**Work item**
Copy the entire listing, down to the final line, exactly.

**Record set**
[Start of Attachment]

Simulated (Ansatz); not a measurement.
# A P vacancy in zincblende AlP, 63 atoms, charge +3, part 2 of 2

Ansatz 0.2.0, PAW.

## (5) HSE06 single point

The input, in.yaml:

[End of Attachment]

**Result**
Simulated (Ansatz); not a measurement.
# A P vacancy in zincblende AlP, 63 atoms, charge +3, part 2 of 2

Ansatz 0.2.0, PAW.

## (5) HSE06 single point

The input, in.yaml:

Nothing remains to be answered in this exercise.